• Dataset records
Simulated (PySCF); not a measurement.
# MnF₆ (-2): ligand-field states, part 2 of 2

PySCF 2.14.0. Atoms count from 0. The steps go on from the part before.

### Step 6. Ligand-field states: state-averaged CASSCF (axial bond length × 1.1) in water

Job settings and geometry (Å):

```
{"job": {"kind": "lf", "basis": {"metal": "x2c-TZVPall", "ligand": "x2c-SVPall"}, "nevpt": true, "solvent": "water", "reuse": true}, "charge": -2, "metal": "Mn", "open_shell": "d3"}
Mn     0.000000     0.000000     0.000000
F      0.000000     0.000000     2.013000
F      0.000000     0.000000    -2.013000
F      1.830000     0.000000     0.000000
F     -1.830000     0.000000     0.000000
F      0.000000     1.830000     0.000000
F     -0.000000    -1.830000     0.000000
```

• Task item
Output the full listing above without altering a single word.

• Response
Simulated (PySCF); not a measurement.
# MnF₆ (-2): ligand-field states, part 2 of 2

PySCF 2.14.0. Atoms count from 0. The steps go on from the part before.

### Step 6. Ligand-field states: state-averaged CASSCF (axial bond length × 1.1) in water

Job settings and geometry (Å):

```
{"job": {"kind": "lf", "basis": {"metal": "x2c-TZVPall", "ligand": "x2c-SVPall"}, "nevpt": true, "solvent": "water", "reuse": true}, "charge": -2, "metal": "Mn", "open_shell": "d3"}
Mn     0.000000     0.000000     0.000000
F      0.000000     0.000000     2.013000
F      0.000000     0.000000    -2.013000
F      1.830000     0.000000     0.000000
F     -1.830000     0.000000     0.000000
F      0.000000     1.830000     0.000000
F     -0.000000    -1.830000     0.000000
```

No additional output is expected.